### Assignment
Using the entries below, output each line exactly from the first through the one that contains "to a structure.**".

### Material shown
══════
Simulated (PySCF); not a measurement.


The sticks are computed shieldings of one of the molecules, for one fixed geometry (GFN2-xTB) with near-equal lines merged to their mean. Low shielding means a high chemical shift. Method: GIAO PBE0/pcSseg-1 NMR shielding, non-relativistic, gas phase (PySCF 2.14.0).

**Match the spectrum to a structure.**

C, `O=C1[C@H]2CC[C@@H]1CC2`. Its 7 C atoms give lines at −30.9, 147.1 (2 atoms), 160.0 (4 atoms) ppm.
══════

### Answer space
Simulated (PySCF); not a measurement.


The sticks are computed shieldings of one of the molecules, for one fixed geometry (GFN2-xTB) with near-equal lines merged to their mean. Low shielding means a high chemical shift. Method: GIAO PBE0/pcSseg-1 NMR shielding, non-relativistic, gas phase (PySCF 2.14.0).

**Match the spectrum to a structure.**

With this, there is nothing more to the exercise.